Write each line again exactly as it is, from the opening line of the records below through the one containing "# CrAsO4, B3LYP: a", and add nothing.

------ Entries provided ------
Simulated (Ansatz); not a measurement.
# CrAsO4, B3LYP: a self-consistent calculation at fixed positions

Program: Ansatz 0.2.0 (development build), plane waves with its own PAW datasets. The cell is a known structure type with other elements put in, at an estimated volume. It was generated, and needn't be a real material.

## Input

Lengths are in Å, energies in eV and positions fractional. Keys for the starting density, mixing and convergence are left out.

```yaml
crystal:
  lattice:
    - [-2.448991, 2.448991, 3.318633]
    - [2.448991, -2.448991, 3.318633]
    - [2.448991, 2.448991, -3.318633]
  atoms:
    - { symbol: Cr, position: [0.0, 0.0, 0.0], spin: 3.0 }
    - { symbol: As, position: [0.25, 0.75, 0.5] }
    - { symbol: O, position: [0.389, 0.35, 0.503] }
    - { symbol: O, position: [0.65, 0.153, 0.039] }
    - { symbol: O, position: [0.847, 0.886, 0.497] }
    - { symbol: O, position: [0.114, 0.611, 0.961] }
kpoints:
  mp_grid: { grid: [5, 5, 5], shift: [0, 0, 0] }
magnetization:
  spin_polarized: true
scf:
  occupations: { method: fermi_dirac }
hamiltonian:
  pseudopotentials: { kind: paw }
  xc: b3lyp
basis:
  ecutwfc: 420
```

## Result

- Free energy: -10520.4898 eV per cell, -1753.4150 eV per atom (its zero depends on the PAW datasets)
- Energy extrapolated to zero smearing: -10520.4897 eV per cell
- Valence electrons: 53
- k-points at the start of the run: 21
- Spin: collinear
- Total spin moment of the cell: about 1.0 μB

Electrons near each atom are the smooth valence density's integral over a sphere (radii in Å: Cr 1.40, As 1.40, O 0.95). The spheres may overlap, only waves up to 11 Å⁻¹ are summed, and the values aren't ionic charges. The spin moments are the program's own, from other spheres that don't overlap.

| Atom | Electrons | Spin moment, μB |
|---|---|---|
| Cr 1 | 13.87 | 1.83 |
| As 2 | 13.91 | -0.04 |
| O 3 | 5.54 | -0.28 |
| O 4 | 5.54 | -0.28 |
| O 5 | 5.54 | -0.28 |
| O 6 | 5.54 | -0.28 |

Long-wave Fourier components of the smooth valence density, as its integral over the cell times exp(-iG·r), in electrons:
------

*Response box:*
Simulated (Ansatz); not a measurement.
# CrAsO4, B3LYP: a self-consistent calculation at fixed positions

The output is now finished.